**Required action:** What is needed here is an exact repetition of the records below, beginning at the line that has "5 further runs" and stopping after the line that has "The species is".

**Information shown:**
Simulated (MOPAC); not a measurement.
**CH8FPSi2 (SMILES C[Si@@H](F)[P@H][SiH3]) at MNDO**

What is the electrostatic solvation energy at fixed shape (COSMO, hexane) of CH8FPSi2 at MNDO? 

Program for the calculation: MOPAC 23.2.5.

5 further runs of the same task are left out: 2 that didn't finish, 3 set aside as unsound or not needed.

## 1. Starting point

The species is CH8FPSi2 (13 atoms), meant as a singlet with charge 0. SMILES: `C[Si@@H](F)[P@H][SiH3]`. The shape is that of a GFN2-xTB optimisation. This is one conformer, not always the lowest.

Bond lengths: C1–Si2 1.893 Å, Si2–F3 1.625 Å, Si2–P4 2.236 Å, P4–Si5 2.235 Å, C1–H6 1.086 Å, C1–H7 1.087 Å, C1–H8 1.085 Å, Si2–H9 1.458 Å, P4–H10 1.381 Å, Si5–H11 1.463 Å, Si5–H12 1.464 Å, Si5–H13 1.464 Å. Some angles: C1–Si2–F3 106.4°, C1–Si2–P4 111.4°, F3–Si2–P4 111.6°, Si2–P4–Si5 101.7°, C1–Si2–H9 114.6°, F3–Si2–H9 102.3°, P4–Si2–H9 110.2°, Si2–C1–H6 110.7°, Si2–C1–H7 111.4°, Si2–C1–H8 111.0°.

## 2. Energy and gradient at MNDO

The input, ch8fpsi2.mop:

**Written response:**
5 further runs of the same task are left out: 2 that didn't finish, 3 set aside as unsound or not needed.

## 1. Starting point

The species is CH8FPSi2 (13 atoms), meant as a singlet with charge 0. SMILES: `C[Si@@H](F)[P@H][SiH3]`. The shape is that of a GFN2-xTB optimisation. This is one conformer, not always the lowest.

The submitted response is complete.